| Work request |
Set down the lines of the data exactly, starting at the first and stopping after the line containing "A k mesh can".

^^^^^^^^

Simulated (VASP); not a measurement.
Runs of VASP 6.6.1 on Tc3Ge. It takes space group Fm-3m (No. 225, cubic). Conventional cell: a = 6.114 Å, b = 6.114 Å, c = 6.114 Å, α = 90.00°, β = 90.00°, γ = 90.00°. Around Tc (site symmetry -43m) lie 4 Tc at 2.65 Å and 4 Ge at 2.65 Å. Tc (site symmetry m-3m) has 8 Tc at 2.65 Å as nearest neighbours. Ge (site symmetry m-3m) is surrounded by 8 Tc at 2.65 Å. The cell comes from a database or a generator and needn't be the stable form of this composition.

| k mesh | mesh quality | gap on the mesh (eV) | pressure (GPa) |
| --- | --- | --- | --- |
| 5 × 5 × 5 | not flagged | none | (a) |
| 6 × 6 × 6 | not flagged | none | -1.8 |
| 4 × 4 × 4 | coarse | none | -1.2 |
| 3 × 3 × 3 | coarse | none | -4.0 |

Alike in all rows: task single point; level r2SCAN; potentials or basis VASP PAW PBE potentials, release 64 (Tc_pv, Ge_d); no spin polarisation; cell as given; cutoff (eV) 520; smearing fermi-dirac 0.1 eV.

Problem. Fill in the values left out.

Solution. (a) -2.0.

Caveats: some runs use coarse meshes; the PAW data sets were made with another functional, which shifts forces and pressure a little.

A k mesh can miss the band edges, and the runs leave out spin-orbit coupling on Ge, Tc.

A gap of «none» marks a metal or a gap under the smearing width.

^^^^^^^^

| Task result |
Simulated (VASP); not a measurement.
Runs of VASP 6.6.1 on Tc3Ge. It takes space group Fm-3m (No. 225, cubic). Conventional cell: a = 6.114 Å, b = 6.114 Å, c = 6.114 Å, α = 90.00°, β = 90.00°, γ = 90.00°. Around Tc (site symmetry -43m) lie 4 Tc at 2.65 Å and 4 Ge at 2.65 Å. Tc (site symmetry m-3m) has 8 Tc at 2.65 Å as nearest neighbours. Ge (site symmetry m-3m) is surrounded by 8 Tc at 2.65 Å. The cell comes from a database or a generator and needn't be the stable form of this composition.

| k mesh | mesh quality | gap on the mesh (eV) | pressure (GPa) |
| --- | --- | --- | --- |
| 5 × 5 × 5 | not flagged | none | (a) |
| 6 × 6 × 6 | not flagged | none | -1.8 |
| 4 × 4 × 4 | coarse | none | -1.2 |
| 3 × 3 × 3 | coarse | none | -4.0 |

Alike in all rows: task single point; level r2SCAN; potentials or basis VASP PAW PBE potentials, release 64 (Tc_pv, Ge_d); no spin polarisation; cell as given; cutoff (eV) 520; smearing fermi-dirac 0.1 eV.

Problem. Fill in the values left out.

Solution. (a) -2.0.

Caveats: some runs use coarse meshes; the PAW data sets were made with another functional, which shifts forces and pressure a little.

A k mesh can miss the band edges, and the runs leave out spin-orbit coupling on Ge, Tc.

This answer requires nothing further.